**Extracted records:**
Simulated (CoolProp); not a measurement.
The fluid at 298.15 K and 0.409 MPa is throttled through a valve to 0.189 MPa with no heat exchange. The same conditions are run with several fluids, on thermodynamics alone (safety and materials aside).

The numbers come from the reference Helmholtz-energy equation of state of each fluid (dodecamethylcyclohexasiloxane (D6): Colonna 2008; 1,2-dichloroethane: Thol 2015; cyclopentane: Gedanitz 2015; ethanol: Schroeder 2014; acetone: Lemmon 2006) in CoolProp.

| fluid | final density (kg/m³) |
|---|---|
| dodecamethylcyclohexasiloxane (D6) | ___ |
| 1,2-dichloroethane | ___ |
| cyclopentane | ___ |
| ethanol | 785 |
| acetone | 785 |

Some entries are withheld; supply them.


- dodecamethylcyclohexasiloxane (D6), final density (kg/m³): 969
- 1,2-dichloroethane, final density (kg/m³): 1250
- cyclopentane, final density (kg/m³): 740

**Work instruction:** Here the output must be the lines above from the line with "1,2-dichloroethane | ___ |" to the line with "- 1,2-dichloroethane, final", both included, duplicated word for word and nothing else.

**Exercise answer:**
| 1,2-dichloroethane | ___ |
| cyclopentane | ___ |
| ethanol | 785 |
| acetone | 785 |

Some entries are withheld; supply them.


- dodecamethylcyclohexasiloxane (D6), final density (kg/m³): 969
- 1,2-dichloroethane, final density (kg/m³): 1250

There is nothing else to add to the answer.